Record extracts START
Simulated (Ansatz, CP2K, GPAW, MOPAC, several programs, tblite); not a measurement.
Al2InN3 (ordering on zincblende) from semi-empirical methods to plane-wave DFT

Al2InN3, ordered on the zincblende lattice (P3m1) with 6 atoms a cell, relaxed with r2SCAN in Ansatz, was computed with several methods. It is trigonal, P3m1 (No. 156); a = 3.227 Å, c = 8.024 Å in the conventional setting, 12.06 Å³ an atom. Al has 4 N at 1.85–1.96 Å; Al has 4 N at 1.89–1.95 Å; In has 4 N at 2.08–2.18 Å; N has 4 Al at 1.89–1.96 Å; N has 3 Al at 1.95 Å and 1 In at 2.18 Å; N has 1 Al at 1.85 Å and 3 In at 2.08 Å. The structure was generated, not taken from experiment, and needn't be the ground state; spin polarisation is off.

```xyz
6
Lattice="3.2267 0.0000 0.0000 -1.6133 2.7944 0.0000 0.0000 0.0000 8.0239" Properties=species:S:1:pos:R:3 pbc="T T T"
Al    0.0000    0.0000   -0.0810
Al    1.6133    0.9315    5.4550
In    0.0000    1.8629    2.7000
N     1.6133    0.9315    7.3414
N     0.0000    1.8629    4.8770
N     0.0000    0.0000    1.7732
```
Record extracts END

• _Work request_
Everything from the first line of the entries above through the line with "Al2InN3 (ordering on" is to be reproduced exactly, and nothing else.

• _Reply_
Simulated (Ansatz, CP2K, GPAW, MOPAC, several programs, tblite); not a measurement.
Al2InN3 (ordering on zincblende) from semi-empirical methods to plane-wave DFT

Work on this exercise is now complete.